WORK INSTRUCTION
Down to the last line, restate the listing below exactly.

★ ★ ★ ★
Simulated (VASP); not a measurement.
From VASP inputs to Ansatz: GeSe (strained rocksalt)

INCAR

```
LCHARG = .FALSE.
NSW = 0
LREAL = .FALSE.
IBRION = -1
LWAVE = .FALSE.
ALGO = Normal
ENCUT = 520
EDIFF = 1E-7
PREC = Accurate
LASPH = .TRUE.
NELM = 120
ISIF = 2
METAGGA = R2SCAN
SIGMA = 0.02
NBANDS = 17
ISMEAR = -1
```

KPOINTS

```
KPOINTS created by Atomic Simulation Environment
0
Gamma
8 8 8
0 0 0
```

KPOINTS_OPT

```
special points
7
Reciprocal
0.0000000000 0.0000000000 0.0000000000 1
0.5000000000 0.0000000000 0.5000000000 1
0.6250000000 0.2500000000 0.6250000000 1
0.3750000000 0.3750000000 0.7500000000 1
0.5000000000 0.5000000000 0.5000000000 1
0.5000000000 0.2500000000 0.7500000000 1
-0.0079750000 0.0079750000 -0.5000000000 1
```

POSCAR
★ ★ ★ ★

EXPECTED ANSWER
Simulated (VASP); not a measurement.
From VASP inputs to Ansatz: GeSe (strained rocksalt)

INCAR

```
LCHARG = .FALSE.
NSW = 0
LREAL = .FALSE.
IBRION = -1
LWAVE = .FALSE.
ALGO = Normal
ENCUT = 520
EDIFF = 1E-7
PREC = Accurate
LASPH = .TRUE.
NELM = 120
ISIF = 2
METAGGA = R2SCAN
SIGMA = 0.02
NBANDS = 17
ISMEAR = -1
```

KPOINTS

```
KPOINTS created by Atomic Simulation Environment
0
Gamma
8 8 8
0 0 0
```

KPOINTS_OPT

```
special points
7
Reciprocal
0.0000000000 0.0000000000 0.0000000000 1
0.5000000000 0.0000000000 0.5000000000 1
0.6250000000 0.2500000000 0.6250000000 1
0.3750000000 0.3750000000 0.7500000000 1
0.5000000000 0.5000000000 0.5000000000 1
0.5000000000 0.2500000000 0.7500000000 1
-0.0079750000 0.0079750000 -0.5000000000 1
```

POSCAR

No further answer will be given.